### WORK ORDER
The full set of entries below is to be returned unchanged.

___ GIVEN RECORDS ___

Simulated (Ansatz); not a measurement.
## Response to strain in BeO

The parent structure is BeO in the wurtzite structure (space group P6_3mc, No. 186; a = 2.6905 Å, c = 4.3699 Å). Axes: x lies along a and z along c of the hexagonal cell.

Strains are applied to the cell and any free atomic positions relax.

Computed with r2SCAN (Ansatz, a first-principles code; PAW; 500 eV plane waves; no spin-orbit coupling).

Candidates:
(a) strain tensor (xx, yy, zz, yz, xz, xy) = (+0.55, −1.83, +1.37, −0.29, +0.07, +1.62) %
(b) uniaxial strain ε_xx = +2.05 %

___

### EXERCISE RESPONSE
Simulated (Ansatz); not a measurement.
## Response to strain in BeO

The parent structure is BeO in the wurtzite structure (space group P6_3mc, No. 186; a = 2.6905 Å, c = 4.3699 Å). Axes: x lies along a and z along c of the hexagonal cell.

Strains are applied to the cell and any free atomic positions relax.

Computed with r2SCAN (Ansatz, a first-principles code; PAW; 500 eV plane waves; no spin-orbit coupling).

Candidates:
(a) strain tensor (xx, yy, zz, yz, xz, xy) = (+0.55, −1.83, +1.37, −0.29, +0.07, +1.62) %
(b) uniaxial strain ε_xx = +2.05 %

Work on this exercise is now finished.